◆ **REQUIREMENT**
Only the lines from the one containing "Lengths are in" through the one containing "- Spin: not polarised" should be printed, exactly as they appear below, with both ends included.

--- START ---

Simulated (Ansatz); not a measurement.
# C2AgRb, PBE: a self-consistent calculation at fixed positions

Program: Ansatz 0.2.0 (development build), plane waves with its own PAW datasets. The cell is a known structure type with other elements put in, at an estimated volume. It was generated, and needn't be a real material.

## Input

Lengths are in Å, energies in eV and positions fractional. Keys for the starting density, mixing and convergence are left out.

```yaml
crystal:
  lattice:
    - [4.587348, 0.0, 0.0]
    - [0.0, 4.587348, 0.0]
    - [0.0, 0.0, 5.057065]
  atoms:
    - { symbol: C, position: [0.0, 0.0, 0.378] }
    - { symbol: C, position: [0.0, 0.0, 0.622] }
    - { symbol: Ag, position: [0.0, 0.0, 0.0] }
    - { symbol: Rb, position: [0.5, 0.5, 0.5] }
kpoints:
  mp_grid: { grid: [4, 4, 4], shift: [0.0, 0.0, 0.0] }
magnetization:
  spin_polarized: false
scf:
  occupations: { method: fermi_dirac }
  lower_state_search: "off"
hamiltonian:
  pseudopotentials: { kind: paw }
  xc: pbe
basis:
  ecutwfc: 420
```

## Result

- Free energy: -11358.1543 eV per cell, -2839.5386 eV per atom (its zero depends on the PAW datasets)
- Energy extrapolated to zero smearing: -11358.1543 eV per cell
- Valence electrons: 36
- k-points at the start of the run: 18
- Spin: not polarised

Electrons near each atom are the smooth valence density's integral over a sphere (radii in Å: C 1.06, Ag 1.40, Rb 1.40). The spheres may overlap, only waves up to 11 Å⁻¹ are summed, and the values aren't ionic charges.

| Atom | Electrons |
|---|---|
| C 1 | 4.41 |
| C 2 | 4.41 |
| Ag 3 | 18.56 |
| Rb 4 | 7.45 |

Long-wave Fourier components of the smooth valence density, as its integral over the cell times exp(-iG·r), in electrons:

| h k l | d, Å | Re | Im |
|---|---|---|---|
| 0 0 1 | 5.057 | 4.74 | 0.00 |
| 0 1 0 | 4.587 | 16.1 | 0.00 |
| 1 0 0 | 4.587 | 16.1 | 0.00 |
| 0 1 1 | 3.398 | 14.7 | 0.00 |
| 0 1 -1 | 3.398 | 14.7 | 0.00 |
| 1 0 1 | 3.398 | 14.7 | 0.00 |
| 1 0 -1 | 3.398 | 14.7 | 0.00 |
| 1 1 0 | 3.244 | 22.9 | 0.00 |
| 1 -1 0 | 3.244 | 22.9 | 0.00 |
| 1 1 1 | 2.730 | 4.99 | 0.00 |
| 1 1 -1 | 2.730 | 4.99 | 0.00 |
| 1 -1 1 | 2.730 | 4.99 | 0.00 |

--- END ---

◆ **EXERCISE SOLUTION**
Lengths are in Å, energies in eV and positions fractional. Keys for the starting density, mixing and convergence are left out.

```yaml
crystal:
  lattice:
    - [4.587348, 0.0, 0.0]
    - [0.0, 4.587348, 0.0]
    - [0.0, 0.0, 5.057065]
  atoms:
    - { symbol: C, position: [0.0, 0.0, 0.378] }
    - { symbol: C, position: [0.0, 0.0, 0.622] }
    - { symbol: Ag, position: [0.0, 0.0, 0.0] }
    - { symbol: Rb, position: [0.5, 0.5, 0.5] }
kpoints:
  mp_grid: { grid: [4, 4, 4], shift: [0.0, 0.0, 0.0] }
magnetization:
  spin_polarized: false
scf:
  occupations: { method: fermi_dirac }
  lower_state_search: "off"
hamiltonian:
  pseudopotentials: { kind: paw }
  xc: pbe
basis:
  ecutwfc: 420
```

## Result

- Free energy: -11358.1543 eV per cell, -2839.5386 eV per atom (its zero depends on the PAW datasets)
- Energy extrapolated to zero smearing: -11358.1543 eV per cell
- Valence electrons: 36
- k-points at the start of the run: 18
- Spin: not polarised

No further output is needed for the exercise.